§ **BRIEF**: Return verbatim all lines from the first one in the records to the line with "The parent structure", both ends kept.

--- --- ---

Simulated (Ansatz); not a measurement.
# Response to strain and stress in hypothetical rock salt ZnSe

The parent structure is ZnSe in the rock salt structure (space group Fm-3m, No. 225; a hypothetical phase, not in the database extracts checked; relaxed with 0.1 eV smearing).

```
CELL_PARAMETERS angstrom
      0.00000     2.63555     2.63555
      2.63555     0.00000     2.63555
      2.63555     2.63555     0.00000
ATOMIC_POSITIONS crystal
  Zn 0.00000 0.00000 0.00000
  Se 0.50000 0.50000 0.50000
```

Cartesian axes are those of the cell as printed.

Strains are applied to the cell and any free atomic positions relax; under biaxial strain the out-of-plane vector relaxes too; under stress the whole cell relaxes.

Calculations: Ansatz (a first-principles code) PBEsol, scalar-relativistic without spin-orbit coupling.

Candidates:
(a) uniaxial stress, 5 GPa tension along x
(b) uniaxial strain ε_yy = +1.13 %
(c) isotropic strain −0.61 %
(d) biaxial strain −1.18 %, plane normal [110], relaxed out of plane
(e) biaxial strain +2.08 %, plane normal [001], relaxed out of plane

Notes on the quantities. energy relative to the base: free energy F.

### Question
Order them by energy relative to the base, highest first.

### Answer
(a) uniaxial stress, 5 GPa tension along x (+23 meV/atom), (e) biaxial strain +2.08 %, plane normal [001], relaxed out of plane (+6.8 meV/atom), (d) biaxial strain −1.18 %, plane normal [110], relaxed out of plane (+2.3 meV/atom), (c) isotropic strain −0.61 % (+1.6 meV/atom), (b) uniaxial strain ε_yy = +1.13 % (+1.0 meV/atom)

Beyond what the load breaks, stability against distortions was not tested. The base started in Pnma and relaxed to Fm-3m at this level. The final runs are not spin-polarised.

--- --- ---

§ **TASK RESPONSE**:
Simulated (Ansatz); not a measurement.
# Response to strain and stress in hypothetical rock salt ZnSe

The parent structure is ZnSe in the rock salt structure (space group Fm-3m, No. 225; a hypothetical phase, not in the database extracts checked; relaxed with 0.1 eV smearing).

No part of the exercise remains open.